▼

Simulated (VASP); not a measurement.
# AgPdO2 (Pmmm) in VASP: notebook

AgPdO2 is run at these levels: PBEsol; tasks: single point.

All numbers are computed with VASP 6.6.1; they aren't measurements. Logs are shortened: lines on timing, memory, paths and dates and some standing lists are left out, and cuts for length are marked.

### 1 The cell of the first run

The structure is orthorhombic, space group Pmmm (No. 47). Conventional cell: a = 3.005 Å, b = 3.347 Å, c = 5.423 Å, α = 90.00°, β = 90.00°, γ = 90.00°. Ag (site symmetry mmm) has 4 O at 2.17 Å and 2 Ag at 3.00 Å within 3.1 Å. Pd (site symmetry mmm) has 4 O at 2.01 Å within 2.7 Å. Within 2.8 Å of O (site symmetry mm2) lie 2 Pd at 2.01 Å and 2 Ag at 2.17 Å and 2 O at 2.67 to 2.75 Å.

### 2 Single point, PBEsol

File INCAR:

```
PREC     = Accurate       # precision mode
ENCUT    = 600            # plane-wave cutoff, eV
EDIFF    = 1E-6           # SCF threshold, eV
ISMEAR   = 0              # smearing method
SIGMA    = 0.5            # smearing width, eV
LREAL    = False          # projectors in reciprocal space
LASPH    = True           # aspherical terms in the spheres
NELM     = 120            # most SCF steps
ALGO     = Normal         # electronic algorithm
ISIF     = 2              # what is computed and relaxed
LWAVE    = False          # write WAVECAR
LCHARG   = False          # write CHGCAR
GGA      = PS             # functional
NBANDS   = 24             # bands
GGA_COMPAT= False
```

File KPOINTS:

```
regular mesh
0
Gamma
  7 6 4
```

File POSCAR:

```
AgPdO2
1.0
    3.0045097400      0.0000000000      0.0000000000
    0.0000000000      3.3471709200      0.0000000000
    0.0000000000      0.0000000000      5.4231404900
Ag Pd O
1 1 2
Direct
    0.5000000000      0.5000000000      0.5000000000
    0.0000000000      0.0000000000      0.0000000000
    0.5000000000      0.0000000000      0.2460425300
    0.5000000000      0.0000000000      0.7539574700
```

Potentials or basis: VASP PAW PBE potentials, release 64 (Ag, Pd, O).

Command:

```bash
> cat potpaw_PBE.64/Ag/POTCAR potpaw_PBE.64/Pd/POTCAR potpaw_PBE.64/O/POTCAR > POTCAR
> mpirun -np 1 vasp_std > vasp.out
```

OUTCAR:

▲

▶ _Work instruction_:
Start with the first line of the data and print every line exactly. The line containing "### 1 The cell of the first run" is the last one to include.

▶ _Task result_:
Simulated (VASP); not a measurement.
# AgPdO2 (Pmmm) in VASP: notebook

AgPdO2 is run at these levels: PBEsol; tasks: single point.

All numbers are computed with VASP 6.6.1; they aren't measurements. Logs are shortened: lines on timing, memory, paths and dates and some standing lists are left out, and cuts for length are marked.

### 1 The cell of the first run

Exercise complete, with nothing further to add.